========================================================================
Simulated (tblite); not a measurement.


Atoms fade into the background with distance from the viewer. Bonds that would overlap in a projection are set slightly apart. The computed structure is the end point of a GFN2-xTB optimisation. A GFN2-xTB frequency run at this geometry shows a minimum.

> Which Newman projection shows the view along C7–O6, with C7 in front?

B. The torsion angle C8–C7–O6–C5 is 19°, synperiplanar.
========================================================================

# [Brief]
Transcribe the material exactly, stopping after the "Atoms fade into" line.

# [Written response]
Simulated (tblite); not a measurement.


Atoms fade into the background with distance from the viewer. Bonds that would overlap in a projection are set slightly apart. The computed structure is the end point of a GFN2-xTB optimisation. A GFN2-xTB frequency run at this geometry shows a minimum.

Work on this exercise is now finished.